#### SUPPLIED DATA:
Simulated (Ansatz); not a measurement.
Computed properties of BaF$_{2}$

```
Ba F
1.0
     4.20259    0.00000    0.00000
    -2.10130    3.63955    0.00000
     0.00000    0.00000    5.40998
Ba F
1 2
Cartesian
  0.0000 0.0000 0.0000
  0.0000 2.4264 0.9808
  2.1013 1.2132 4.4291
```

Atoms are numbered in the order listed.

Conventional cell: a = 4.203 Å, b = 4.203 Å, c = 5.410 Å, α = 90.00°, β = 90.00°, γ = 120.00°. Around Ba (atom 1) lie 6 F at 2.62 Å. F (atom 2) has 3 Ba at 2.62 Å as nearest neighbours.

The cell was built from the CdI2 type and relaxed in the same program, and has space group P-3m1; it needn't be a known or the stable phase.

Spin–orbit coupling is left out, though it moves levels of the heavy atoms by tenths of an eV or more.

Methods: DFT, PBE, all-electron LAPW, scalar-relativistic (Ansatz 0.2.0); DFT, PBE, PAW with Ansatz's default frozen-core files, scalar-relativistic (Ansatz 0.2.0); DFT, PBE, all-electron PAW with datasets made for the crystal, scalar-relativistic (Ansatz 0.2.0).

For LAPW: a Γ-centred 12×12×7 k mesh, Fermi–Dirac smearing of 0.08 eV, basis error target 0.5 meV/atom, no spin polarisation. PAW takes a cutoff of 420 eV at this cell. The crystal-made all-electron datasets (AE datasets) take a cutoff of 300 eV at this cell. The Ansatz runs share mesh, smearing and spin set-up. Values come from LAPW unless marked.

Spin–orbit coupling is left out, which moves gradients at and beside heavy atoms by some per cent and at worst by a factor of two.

#### WORK INSTRUCTION:
Take the entries above and copy them exactly from the first line through the line with "For LAPW: a"; leave out every line after it.

#### EXERCISE SOLUTION:
Simulated (Ansatz); not a measurement.
Computed properties of BaF$_{2}$

```
Ba F
1.0
     4.20259    0.00000    0.00000
    -2.10130    3.63955    0.00000
     0.00000    0.00000    5.40998
Ba F
1 2
Cartesian
  0.0000 0.0000 0.0000
  0.0000 2.4264 0.9808
  2.1013 1.2132 4.4291
```

Atoms are numbered in the order listed.

Conventional cell: a = 4.203 Å, b = 4.203 Å, c = 5.410 Å, α = 90.00°, β = 90.00°, γ = 120.00°. Around Ba (atom 1) lie 6 F at 2.62 Å. F (atom 2) has 3 Ba at 2.62 Å as nearest neighbours.

The cell was built from the CdI2 type and relaxed in the same program, and has space group P-3m1; it needn't be a known or the stable phase.

Spin–orbit coupling is left out, though it moves levels of the heavy atoms by tenths of an eV or more.

Methods: DFT, PBE, all-electron LAPW, scalar-relativistic (Ansatz 0.2.0); DFT, PBE, PAW with Ansatz's default frozen-core files, scalar-relativistic (Ansatz 0.2.0); DFT, PBE, all-electron PAW with datasets made for the crystal, scalar-relativistic (Ansatz 0.2.0).

For LAPW: a Γ-centred 12×12×7 k mesh, Fermi–Dirac smearing of 0.08 eV, basis error target 0.5 meV/atom, no spin polarisation. PAW takes a cutoff of 420 eV at this cell. The crystal-made all-electron datasets (AE datasets) take a cutoff of 300 eV at this cell. The Ansatz runs share mesh, smearing and spin set-up. Values come from LAPW unless marked.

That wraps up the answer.